--- START ---

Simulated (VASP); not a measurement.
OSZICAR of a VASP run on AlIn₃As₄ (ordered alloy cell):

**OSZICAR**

--- END ---

ACTION ITEM — Copy out the data shown above in full. Match it exactly.

WRITTEN RESPONSE —
Simulated (VASP); not a measurement.
OSZICAR of a VASP run on AlIn₃As₄ (ordered alloy cell):

**OSZICAR**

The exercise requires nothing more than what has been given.